### [Work request]
Once the line containing "Wanted: the infrared" has been written out, stop; until then, restate each line of the entries below word for word from the first.

------------------------------

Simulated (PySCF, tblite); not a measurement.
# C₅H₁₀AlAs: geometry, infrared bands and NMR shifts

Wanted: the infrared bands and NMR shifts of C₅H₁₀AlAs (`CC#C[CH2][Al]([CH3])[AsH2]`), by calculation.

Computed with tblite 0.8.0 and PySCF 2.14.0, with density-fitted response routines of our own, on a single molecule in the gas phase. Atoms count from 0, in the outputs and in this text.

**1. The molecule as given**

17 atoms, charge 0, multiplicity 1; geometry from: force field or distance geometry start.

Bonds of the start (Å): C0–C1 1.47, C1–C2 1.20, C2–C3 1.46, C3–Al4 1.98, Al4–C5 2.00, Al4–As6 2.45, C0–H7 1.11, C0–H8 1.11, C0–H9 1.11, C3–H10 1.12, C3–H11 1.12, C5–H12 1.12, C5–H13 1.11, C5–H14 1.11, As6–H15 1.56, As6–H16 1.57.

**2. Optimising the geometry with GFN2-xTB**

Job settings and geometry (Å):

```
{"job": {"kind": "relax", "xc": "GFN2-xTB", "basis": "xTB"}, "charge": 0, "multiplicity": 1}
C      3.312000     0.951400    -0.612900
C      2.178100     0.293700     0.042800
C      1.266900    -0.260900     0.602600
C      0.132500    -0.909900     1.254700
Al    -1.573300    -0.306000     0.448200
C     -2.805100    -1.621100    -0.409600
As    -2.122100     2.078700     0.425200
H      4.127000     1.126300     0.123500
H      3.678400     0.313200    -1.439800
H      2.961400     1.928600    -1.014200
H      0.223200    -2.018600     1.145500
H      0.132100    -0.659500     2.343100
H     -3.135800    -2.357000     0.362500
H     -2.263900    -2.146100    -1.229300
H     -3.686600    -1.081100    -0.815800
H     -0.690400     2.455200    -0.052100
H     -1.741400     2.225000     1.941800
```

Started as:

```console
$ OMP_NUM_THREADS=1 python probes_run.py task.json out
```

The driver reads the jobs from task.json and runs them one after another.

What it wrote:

------------------------------

### [Exercise response]
Simulated (PySCF, tblite); not a measurement.
# C₅H₁₀AlAs: geometry, infrared bands and NMR shifts

Wanted: the infrared bands and NMR shifts of C₅H₁₀AlAs (`CC#C[CH2][Al]([CH3])[AsH2]`), by calculation.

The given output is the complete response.